ACTION ITEM: Stop after the line that contains "NiO is run at"; until then, restate each line of the entries word for word from the very first.

═══ STUDY MATERIAL

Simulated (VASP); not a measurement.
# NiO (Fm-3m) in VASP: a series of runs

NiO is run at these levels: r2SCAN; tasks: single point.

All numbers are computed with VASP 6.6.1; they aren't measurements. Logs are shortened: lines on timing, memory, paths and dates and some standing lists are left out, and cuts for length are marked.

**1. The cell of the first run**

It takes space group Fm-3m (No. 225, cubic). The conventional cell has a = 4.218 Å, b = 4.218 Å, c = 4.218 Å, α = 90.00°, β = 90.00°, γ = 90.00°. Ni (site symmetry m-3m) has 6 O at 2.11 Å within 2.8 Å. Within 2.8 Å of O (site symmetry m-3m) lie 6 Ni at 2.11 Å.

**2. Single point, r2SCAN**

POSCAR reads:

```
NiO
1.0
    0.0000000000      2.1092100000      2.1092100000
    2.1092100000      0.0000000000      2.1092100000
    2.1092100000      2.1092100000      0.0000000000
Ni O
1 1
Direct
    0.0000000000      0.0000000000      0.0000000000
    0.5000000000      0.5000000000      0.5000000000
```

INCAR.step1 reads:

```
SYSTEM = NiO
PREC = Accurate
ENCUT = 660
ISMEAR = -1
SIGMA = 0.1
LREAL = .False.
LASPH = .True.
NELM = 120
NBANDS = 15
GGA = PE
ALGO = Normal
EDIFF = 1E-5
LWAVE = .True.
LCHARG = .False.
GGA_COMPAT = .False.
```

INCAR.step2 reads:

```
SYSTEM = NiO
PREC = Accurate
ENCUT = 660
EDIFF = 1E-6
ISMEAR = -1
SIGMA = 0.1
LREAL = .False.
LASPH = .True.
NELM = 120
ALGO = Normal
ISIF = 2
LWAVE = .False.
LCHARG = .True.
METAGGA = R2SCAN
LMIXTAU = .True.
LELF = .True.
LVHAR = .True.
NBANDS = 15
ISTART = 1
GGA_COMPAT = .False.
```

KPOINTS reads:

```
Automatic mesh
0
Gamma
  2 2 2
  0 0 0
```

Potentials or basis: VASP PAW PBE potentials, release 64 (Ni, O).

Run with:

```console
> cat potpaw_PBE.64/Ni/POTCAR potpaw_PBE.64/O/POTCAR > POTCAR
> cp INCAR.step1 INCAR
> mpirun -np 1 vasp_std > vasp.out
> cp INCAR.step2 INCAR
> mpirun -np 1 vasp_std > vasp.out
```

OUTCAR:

══════

RESULT:
Simulated (VASP); not a measurement.
# NiO (Fm-3m) in VASP: a series of runs

NiO is run at these levels: r2SCAN; tasks: single point.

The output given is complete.